Print nothing but the lines below starting at the line that holds "The structure of" and ending at the line that holds "Describe what moved and what it gained.", including both, each exactly as written.

━━━━━━━━━━

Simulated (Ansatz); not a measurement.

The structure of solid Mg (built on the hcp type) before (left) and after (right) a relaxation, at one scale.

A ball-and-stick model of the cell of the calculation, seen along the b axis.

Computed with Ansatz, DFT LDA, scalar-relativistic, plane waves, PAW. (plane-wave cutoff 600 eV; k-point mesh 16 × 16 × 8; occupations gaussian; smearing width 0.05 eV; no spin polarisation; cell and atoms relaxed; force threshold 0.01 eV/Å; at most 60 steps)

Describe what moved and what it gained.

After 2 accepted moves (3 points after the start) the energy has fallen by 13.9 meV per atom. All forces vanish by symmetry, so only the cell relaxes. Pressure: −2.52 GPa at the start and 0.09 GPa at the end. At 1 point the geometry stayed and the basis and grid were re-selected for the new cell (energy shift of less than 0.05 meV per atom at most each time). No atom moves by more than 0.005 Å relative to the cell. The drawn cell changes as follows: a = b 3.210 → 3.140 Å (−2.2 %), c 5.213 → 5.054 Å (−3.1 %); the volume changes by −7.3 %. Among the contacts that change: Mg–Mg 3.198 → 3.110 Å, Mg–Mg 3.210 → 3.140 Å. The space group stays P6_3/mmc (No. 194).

━━━━━━━━━━

**Response area**
The structure of solid Mg (built on the hcp type) before (left) and after (right) a relaxation, at one scale.

A ball-and-stick model of the cell of the calculation, seen along the b axis.

Computed with Ansatz, DFT LDA, scalar-relativistic, plane waves, PAW. (plane-wave cutoff 600 eV; k-point mesh 16 × 16 × 8; occupations gaussian; smearing width 0.05 eV; no spin polarisation; cell and atoms relaxed; force threshold 0.01 eV/Å; at most 60 steps)

Describe what moved and what it gained.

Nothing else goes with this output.